ASSIGNED TASK:
Reproduce exactly the lines below, from the first through the one containing "at s = -3.00.", and nothing more.

┌─ ENTRIES SUPPLIED

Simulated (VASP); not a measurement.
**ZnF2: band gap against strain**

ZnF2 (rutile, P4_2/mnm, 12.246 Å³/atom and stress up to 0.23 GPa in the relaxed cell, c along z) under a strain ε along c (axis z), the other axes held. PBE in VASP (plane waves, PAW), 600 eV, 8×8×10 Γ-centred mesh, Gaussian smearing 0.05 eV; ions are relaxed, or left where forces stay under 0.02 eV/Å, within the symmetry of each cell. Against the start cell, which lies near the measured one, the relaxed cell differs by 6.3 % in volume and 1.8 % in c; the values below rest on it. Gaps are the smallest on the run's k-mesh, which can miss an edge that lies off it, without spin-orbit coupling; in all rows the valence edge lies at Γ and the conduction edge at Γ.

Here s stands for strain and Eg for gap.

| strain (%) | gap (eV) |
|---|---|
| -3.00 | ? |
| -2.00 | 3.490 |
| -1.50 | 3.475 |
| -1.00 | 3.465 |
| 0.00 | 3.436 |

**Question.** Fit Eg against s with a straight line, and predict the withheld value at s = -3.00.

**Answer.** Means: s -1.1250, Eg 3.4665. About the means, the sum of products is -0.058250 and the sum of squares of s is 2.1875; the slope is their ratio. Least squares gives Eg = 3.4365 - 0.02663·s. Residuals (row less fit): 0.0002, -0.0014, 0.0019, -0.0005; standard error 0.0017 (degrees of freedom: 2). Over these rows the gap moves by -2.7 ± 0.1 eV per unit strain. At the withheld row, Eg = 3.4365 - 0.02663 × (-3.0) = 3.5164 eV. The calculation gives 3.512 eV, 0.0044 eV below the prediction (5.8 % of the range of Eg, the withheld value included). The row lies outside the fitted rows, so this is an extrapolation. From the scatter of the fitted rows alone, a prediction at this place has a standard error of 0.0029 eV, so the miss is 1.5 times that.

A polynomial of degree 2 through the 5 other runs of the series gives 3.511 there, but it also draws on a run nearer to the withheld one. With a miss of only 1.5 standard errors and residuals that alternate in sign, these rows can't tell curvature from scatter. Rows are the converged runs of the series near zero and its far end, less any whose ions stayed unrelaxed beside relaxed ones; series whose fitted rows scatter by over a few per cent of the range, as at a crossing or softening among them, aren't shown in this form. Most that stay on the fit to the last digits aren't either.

└─

YOUR RESPONSE:
Simulated (VASP); not a measurement.
**ZnF2: band gap against strain**

ZnF2 (rutile, P4_2/mnm, 12.246 Å³/atom and stress up to 0.23 GPa in the relaxed cell, c along z) under a strain ε along c (axis z), the other axes held. PBE in VASP (plane waves, PAW), 600 eV, 8×8×10 Γ-centred mesh, Gaussian smearing 0.05 eV; ions are relaxed, or left where forces stay under 0.02 eV/Å, within the symmetry of each cell. Against the start cell, which lies near the measured one, the relaxed cell differs by 6.3 % in volume and 1.8 % in c; the values below rest on it. Gaps are the smallest on the run's k-mesh, which can miss an edge that lies off it, without spin-orbit coupling; in all rows the valence edge lies at Γ and the conduction edge at Γ.

Here s stands for strain and Eg for gap.

| strain (%) | gap (eV) |
|---|---|
| -3.00 | ? |
| -2.00 | 3.490 |
| -1.50 | 3.475 |
| -1.00 | 3.465 |
| 0.00 | 3.436 |

**Question.** Fit Eg against s with a straight line, and predict the withheld value at s = -3.00.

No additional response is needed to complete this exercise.